__Material shown__:
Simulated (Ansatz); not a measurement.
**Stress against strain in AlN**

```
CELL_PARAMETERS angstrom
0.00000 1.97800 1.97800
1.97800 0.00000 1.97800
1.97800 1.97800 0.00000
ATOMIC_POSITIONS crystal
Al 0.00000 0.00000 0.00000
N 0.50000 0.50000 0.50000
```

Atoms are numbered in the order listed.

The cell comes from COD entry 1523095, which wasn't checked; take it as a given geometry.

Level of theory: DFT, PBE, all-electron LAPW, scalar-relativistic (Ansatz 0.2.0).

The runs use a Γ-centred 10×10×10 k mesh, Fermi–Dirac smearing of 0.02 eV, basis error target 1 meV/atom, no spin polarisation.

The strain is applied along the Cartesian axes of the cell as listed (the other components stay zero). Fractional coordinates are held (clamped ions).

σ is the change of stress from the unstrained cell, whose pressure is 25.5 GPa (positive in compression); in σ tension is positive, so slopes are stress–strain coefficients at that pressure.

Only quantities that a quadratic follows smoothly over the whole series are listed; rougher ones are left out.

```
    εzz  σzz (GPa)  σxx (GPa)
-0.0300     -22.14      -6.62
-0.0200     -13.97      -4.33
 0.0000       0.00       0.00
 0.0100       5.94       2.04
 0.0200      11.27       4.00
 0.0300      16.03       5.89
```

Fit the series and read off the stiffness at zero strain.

__Assignment__:
Repeat the material word for word from its opening line up to and including the line containing "σ is the change".

__Answer space__:
Simulated (Ansatz); not a measurement.
**Stress against strain in AlN**

```
CELL_PARAMETERS angstrom
0.00000 1.97800 1.97800
1.97800 0.00000 1.97800
1.97800 1.97800 0.00000
ATOMIC_POSITIONS crystal
Al 0.00000 0.00000 0.00000
N 0.50000 0.50000 0.50000
```

Atoms are numbered in the order listed.

The cell comes from COD entry 1523095, which wasn't checked; take it as a given geometry.

Level of theory: DFT, PBE, all-electron LAPW, scalar-relativistic (Ansatz 0.2.0).

The runs use a Γ-centred 10×10×10 k mesh, Fermi–Dirac smearing of 0.02 eV, basis error target 1 meV/atom, no spin polarisation.

The strain is applied along the Cartesian axes of the cell as listed (the other components stay zero). Fractional coordinates are held (clamped ions).

σ is the change of stress from the unstrained cell, whose pressure is 25.5 GPa (positive in compression); in σ tension is positive, so slopes are stress–strain coefficients at that pressure.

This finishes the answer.